■ Assignment: Quote the records below word for word, please, from the very first line through the one that contains "A guess keeps", and nothing beyond it.

Extracted material Start Marker

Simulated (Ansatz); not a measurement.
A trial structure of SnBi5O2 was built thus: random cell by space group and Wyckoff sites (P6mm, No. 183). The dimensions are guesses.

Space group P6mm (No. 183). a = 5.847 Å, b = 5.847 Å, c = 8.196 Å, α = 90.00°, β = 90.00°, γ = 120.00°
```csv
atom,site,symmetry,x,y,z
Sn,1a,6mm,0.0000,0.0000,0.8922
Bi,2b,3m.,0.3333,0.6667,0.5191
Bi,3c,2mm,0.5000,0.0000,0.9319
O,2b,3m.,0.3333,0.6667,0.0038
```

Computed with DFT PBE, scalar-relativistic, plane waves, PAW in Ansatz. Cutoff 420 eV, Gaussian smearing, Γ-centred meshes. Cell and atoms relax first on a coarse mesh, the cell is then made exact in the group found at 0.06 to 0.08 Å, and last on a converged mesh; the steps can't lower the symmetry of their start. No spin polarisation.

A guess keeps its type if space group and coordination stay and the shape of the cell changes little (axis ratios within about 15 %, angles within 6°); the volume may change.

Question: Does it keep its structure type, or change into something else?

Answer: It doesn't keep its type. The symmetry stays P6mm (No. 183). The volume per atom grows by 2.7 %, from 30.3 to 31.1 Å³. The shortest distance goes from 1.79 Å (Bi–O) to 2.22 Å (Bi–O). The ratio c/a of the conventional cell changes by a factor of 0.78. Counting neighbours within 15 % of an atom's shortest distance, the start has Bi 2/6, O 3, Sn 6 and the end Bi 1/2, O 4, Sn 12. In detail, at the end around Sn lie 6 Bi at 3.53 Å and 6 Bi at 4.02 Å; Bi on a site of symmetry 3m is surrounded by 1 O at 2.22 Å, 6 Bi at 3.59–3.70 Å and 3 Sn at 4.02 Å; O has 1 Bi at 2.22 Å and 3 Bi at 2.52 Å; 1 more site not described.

Extracted material End Marker

■ Exercise result:
Simulated (Ansatz); not a measurement.
A trial structure of SnBi5O2 was built thus: random cell by space group and Wyckoff sites (P6mm, No. 183). The dimensions are guesses.

Space group P6mm (No. 183). a = 5.847 Å, b = 5.847 Å, c = 8.196 Å, α = 90.00°, β = 90.00°, γ = 120.00°
```csv
atom,site,symmetry,x,y,z
Sn,1a,6mm,0.0000,0.0000,0.8922
Bi,2b,3m.,0.3333,0.6667,0.5191
Bi,3c,2mm,0.5000,0.0000,0.9319
O,2b,3m.,0.3333,0.6667,0.0038
```

Computed with DFT PBE, scalar-relativistic, plane waves, PAW in Ansatz. Cutoff 420 eV, Gaussian smearing, Γ-centred meshes. Cell and atoms relax first on a coarse mesh, the cell is then made exact in the group found at 0.06 to 0.08 Å, and last on a converged mesh; the steps can't lower the symmetry of their start. No spin polarisation.

A guess keeps its type if space group and coordination stay and the shape of the cell changes little (axis ratios within about 15 %, angles within 6°); the volume may change.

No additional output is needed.